- [Extracted records]
*** Block opens ***

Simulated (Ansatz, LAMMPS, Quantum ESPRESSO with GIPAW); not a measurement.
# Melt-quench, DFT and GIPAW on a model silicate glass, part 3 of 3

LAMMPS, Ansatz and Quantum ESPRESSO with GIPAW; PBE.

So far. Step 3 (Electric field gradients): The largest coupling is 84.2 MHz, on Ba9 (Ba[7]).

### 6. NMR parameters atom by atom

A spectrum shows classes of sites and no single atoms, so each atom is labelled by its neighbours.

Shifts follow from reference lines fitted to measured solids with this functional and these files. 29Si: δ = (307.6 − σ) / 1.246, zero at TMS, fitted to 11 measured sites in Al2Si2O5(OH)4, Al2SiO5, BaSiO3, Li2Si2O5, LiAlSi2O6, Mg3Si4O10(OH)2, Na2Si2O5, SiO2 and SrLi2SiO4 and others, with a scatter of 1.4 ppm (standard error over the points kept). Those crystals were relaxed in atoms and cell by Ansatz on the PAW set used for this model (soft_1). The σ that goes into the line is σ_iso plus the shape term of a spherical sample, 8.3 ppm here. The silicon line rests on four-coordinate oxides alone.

*** Block closes ***

- [Work order] Write out each entry above exactly as it is written.

- [Task response]
Simulated (Ansatz, LAMMPS, Quantum ESPRESSO with GIPAW); not a measurement.
# Melt-quench, DFT and GIPAW on a model silicate glass, part 3 of 3

LAMMPS, Ansatz and Quantum ESPRESSO with GIPAW; PBE.

So far. Step 3 (Electric field gradients): The largest coupling is 84.2 MHz, on Ba9 (Ba[7]).

### 6. NMR parameters atom by atom

A spectrum shows classes of sites and no single atoms, so each atom is labelled by its neighbours.

Shifts follow from reference lines fitted to measured solids with this functional and these files. 29Si: δ = (307.6 − σ) / 1.246, zero at TMS, fitted to 11 measured sites in Al2Si2O5(OH)4, Al2SiO5, BaSiO3, Li2Si2O5, LiAlSi2O6, Mg3Si4O10(OH)2, Na2Si2O5, SiO2 and SrLi2SiO4 and others, with a scatter of 1.4 ppm (standard error over the points kept). Those crystals were relaxed in atoms and cell by Ansatz on the PAW set used for this model (soft_1). The σ that goes into the line is σ_iso plus the shape term of a spherical sample, 8.3 ppm here. The silicon line rests on four-coordinate oxides alone.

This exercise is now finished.